[[ Study material, beginning ]]
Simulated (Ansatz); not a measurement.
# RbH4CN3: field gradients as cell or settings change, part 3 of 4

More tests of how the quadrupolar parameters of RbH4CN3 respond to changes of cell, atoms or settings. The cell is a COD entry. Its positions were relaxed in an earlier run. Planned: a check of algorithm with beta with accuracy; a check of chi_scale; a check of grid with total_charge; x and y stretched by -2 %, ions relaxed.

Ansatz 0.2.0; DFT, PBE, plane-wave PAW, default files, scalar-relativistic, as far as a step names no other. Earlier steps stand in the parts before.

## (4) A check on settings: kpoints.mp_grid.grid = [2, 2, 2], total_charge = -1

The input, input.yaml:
[[ Study material, end ]]

§ **Work order**
Your task is to repeat each line of the material exactly.

§ **Answer area**
Simulated (Ansatz); not a measurement.
# RbH4CN3: field gradients as cell or settings change, part 3 of 4

More tests of how the quadrupolar parameters of RbH4CN3 respond to changes of cell, atoms or settings. The cell is a COD entry. Its positions were relaxed in an earlier run. Planned: a check of algorithm with beta with accuracy; a check of chi_scale; a check of grid with total_charge; x and y stretched by -2 %, ions relaxed.

Ansatz 0.2.0; DFT, PBE, plane-wave PAW, default files, scalar-relativistic, as far as a step names no other. Earlier steps stand in the parts before.

## (4) A check on settings: kpoints.mp_grid.grid = [2, 2, 2], total_charge = -1

The input, input.yaml:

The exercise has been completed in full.